··· Data listing ···

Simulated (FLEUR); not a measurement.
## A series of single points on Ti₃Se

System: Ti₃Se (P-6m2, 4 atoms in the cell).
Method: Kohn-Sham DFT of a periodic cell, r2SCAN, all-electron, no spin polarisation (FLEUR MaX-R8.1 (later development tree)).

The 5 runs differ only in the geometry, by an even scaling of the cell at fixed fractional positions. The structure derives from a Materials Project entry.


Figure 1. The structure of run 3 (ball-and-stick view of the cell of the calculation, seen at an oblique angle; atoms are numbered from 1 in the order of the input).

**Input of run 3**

···

* [Work item]
Copy all data exactly, start to finish.

* [Response area]
Simulated (FLEUR); not a measurement.
## A series of single points on Ti₃Se

System: Ti₃Se (P-6m2, 4 atoms in the cell).
Method: Kohn-Sham DFT of a periodic cell, r2SCAN, all-electron, no spin polarisation (FLEUR MaX-R8.1 (later development tree)).

The 5 runs differ only in the geometry, by an even scaling of the cell at fixed fractional positions. The structure derives from a Materials Project entry.


Figure 1. The structure of run 3 (ball-and-stick view of the cell of the calculation, seen at an oblique angle; atoms are numbered from 1 in the order of the input).

**Input of run 3**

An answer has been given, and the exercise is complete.